Dataset START
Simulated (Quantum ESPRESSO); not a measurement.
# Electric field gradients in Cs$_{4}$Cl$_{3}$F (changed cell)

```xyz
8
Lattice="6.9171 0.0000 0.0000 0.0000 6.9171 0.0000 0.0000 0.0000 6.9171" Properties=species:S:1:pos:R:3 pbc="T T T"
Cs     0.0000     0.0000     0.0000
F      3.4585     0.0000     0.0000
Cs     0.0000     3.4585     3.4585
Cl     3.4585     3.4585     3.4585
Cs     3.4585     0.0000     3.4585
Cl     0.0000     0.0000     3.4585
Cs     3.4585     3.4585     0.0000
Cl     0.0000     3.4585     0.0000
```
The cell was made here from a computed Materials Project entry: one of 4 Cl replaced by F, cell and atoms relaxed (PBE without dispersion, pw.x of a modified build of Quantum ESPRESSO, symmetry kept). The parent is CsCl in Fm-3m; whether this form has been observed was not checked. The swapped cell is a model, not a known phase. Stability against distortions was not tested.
Dataset END

Every line above is to be transcribed exactly, with nothing dropped.

Simulated (Quantum ESPRESSO); not a measurement.
# Electric field gradients in Cs$_{4}$Cl$_{3}$F (changed cell)

```xyz
8
Lattice="6.9171 0.0000 0.0000 0.0000 6.9171 0.0000 0.0000 0.0000 6.9171" Properties=species:S:1:pos:R:3 pbc="T T T"
Cs     0.0000     0.0000     0.0000
F      3.4585     0.0000     0.0000
Cs     0.0000     3.4585     3.4585
Cl     3.4585     3.4585     3.4585
Cs     3.4585     0.0000     3.4585
Cl     0.0000     0.0000     3.4585
Cs     3.4585     3.4585     0.0000
Cl     0.0000     3.4585     0.0000
```
The cell was made here from a computed Materials Project entry: one of 4 Cl replaced by F, cell and atoms relaxed (PBE without dispersion, pw.x of a modified build of Quantum ESPRESSO, symmetry kept). The parent is CsCl in Fm-3m; whether this form has been observed was not checked. The swapped cell is a model, not a known phase. Stability against distortions was not tested.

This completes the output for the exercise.